Data provided START

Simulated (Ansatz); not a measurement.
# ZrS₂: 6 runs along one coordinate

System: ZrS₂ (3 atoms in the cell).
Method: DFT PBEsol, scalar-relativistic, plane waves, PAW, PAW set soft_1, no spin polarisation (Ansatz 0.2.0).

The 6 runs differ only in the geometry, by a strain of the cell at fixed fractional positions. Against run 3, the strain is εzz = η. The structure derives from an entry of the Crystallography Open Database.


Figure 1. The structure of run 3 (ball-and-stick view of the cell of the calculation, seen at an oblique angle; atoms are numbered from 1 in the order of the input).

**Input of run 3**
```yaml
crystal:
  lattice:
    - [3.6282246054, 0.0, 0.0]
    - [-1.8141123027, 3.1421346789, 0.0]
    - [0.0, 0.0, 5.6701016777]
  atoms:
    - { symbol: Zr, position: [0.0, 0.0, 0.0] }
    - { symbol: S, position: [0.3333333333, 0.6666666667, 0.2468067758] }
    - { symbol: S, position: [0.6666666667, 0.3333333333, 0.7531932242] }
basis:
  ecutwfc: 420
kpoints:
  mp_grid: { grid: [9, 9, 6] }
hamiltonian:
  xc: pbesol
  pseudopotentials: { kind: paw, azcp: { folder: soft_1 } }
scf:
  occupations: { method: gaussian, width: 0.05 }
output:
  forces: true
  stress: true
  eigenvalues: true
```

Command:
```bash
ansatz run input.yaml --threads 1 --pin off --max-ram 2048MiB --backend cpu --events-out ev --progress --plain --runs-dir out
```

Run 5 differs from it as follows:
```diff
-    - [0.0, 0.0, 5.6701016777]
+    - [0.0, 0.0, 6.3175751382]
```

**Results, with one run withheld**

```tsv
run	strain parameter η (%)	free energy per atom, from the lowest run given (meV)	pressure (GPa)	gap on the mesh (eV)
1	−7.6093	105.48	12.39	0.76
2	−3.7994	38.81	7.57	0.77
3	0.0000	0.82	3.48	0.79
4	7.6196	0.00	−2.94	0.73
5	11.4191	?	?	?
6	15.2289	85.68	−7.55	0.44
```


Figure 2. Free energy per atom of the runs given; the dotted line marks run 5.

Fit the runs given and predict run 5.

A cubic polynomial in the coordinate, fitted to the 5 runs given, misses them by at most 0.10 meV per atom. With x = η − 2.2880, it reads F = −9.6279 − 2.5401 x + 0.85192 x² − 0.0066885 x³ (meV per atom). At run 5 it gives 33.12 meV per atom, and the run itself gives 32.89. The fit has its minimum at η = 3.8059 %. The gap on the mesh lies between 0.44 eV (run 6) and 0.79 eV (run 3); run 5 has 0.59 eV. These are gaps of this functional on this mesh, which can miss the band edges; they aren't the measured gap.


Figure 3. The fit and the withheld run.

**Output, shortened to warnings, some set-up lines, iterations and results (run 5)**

Data provided END

* **Exercise**: Nothing but the lines from the top of the records down to the line with "Method: DFT PBEsol, scalar-relativistic, plane" belongs in the answer; repeat them exactly.

* **Task output**:
Simulated (Ansatz); not a measurement.
# ZrS₂: 6 runs along one coordinate

System: ZrS₂ (3 atoms in the cell).
Method: DFT PBEsol, scalar-relativistic, plane waves, PAW, PAW set soft_1, no spin polarisation (Ansatz 0.2.0).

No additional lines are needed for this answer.